Source data below:

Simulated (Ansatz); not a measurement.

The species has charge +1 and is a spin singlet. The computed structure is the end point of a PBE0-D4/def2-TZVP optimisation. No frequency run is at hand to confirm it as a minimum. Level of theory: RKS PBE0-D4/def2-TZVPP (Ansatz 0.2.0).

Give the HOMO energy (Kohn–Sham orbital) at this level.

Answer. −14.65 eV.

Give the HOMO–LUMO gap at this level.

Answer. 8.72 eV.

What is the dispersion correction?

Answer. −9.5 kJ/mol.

End of Source data.

#### [Requirement]
Repeat every line of the data word for word until you have repeated the line that contains "What is the dispersion correction?", which is the last one to include.

#### [Answer box]
Simulated (Ansatz); not a measurement.

The species has charge +1 and is a spin singlet. The computed structure is the end point of a PBE0-D4/def2-TZVP optimisation. No frequency run is at hand to confirm it as a minimum. Level of theory: RKS PBE0-D4/def2-TZVPP (Ansatz 0.2.0).

Give the HOMO energy (Kohn–Sham orbital) at this level.

Answer. −14.65 eV.

Give the HOMO–LUMO gap at this level.

Answer. 8.72 eV.

What is the dispersion correction?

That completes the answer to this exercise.